Information provided
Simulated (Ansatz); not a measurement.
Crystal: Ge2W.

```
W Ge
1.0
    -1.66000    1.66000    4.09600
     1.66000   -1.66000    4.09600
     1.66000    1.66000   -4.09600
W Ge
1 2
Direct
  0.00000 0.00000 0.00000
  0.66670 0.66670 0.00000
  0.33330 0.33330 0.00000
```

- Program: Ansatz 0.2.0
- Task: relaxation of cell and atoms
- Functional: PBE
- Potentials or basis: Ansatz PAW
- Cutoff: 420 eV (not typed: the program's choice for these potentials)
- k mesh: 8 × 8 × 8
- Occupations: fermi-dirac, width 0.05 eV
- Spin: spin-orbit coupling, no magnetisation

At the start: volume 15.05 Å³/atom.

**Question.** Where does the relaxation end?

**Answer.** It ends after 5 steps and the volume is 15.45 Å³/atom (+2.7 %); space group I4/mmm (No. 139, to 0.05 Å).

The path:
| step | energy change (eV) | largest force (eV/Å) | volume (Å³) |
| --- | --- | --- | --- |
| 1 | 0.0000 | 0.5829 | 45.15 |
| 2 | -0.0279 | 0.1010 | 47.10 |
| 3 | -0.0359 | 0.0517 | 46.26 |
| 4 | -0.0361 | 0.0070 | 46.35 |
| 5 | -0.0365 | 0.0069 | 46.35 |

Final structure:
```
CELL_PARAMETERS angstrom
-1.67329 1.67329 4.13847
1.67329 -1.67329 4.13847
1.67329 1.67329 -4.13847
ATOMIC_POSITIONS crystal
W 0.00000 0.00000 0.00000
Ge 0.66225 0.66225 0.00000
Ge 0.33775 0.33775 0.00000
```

Brief
Word for word, reproduce all of the material shown above.

Task solution
Simulated (Ansatz); not a measurement.
Crystal: Ge2W.

```
W Ge
1.0
    -1.66000    1.66000    4.09600
     1.66000   -1.66000    4.09600
     1.66000    1.66000   -4.09600
W Ge
1 2
Direct
  0.00000 0.00000 0.00000
  0.66670 0.66670 0.00000
  0.33330 0.33330 0.00000
```

- Program: Ansatz 0.2.0
- Task: relaxation of cell and atoms
- Functional: PBE
- Potentials or basis: Ansatz PAW
- Cutoff: 420 eV (not typed: the program's choice for these potentials)
- k mesh: 8 × 8 × 8
- Occupations: fermi-dirac, width 0.05 eV
- Spin: spin-orbit coupling, no magnetisation

At the start: volume 15.05 Å³/atom.

**Question.** Where does the relaxation end?

**Answer.** It ends after 5 steps and the volume is 15.45 Å³/atom (+2.7 %); space group I4/mmm (No. 139, to 0.05 Å).

The path:
| step | energy change (eV) | largest force (eV/Å) | volume (Å³) |
| --- | --- | --- | --- |
| 1 | 0.0000 | 0.5829 | 45.15 |
| 2 | -0.0279 | 0.1010 | 47.10 |
| 3 | -0.0359 | 0.0517 | 46.26 |
| 4 | -0.0361 | 0.0070 | 46.35 |
| 5 | -0.0365 | 0.0069 | 46.35 |

Final structure:
```
CELL_PARAMETERS angstrom
-1.67329 1.67329 4.13847
1.67329 -1.67329 4.13847
1.67329 1.67329 -4.13847
ATOMIC_POSITIONS crystal
W 0.00000 0.00000 0.00000
Ge 0.66225 0.66225 0.00000
Ge 0.33775 0.33775 0.00000
```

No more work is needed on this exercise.